### ACTIVITY
Reproduce the entire listing word for word.

### STUDY MATERIAL
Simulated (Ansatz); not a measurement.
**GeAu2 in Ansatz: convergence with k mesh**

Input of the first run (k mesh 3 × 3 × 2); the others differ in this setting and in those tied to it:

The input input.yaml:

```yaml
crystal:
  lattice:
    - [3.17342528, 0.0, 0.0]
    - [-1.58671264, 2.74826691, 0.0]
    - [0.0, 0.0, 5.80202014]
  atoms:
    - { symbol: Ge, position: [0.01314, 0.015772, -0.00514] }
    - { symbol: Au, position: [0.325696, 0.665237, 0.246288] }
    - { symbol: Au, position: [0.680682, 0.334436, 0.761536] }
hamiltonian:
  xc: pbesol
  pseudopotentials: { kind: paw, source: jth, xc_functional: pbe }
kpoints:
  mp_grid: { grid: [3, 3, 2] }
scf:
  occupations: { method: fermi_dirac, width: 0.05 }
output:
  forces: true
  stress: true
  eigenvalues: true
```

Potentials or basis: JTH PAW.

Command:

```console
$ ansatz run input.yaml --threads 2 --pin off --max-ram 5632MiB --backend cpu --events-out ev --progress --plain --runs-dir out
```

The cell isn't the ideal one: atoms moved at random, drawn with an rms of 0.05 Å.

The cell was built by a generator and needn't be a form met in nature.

### PROBLEM SOLUTION
Simulated (Ansatz); not a measurement.
**GeAu2 in Ansatz: convergence with k mesh**

Input of the first run (k mesh 3 × 3 × 2); the others differ in this setting and in those tied to it:

The input input.yaml:

```yaml
crystal:
  lattice:
    - [3.17342528, 0.0, 0.0]
    - [-1.58671264, 2.74826691, 0.0]
    - [0.0, 0.0, 5.80202014]
  atoms:
    - { symbol: Ge, position: [0.01314, 0.015772, -0.00514] }
    - { symbol: Au, position: [0.325696, 0.665237, 0.246288] }
    - { symbol: Au, position: [0.680682, 0.334436, 0.761536] }
hamiltonian:
  xc: pbesol
  pseudopotentials: { kind: paw, source: jth, xc_functional: pbe }
kpoints:
  mp_grid: { grid: [3, 3, 2] }
scf:
  occupations: { method: fermi_dirac, width: 0.05 }
output:
  forces: true
  stress: true
  eigenvalues: true
```

Potentials or basis: JTH PAW.

Command:

```console
$ ansatz run input.yaml --threads 2 --pin off --max-ram 5632MiB --backend cpu --events-out ev --progress --plain --runs-dir out
```

The cell isn't the ideal one: atoms moved at random, drawn with an rms of 0.05 Å.

The cell was built by a generator and needn't be a form met in nature.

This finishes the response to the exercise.